• **Source material**
------------------------
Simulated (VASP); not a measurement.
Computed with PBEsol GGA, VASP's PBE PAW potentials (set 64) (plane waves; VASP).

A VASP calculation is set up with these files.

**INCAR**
------------------------

• **Exercise**
Each line of the material above needs to be returned exactly as written.

• **Answer space**
Simulated (VASP); not a measurement.
Computed with PBEsol GGA, VASP's PBE PAW potentials (set 64) (plane waves; VASP).

A VASP calculation is set up with these files.

**INCAR**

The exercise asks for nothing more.